* ACTION ITEM *
Nothing in the listing below should be skipped, so transcribe it all exactly.

* DATASET *
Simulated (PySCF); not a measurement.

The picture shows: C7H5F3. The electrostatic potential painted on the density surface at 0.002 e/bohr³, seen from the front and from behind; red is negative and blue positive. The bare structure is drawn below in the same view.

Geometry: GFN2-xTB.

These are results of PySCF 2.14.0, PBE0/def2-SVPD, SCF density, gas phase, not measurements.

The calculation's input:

* WRITTEN RESPONSE *
Simulated (PySCF); not a measurement.

The picture shows: C7H5F3. The electrostatic potential painted on the density surface at 0.002 e/bohr³, seen from the front and from behind; red is negative and blue positive. The bare structure is drawn below in the same view.

Geometry: GFN2-xTB.

These are results of PySCF 2.14.0, PBE0/def2-SVPD, SCF density, gas phase, not measurements.

The calculation's input:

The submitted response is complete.